_ACTIVITY_.
Please reproduce verbatim the lines below, from the first through the one with "in Ansatz, relaxation**".

_EXCERPTED DATA_.
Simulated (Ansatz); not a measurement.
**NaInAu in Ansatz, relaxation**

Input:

_EXERCISE OUTPUT_.
Simulated (Ansatz); not a measurement.
**NaInAu in Ansatz, relaxation**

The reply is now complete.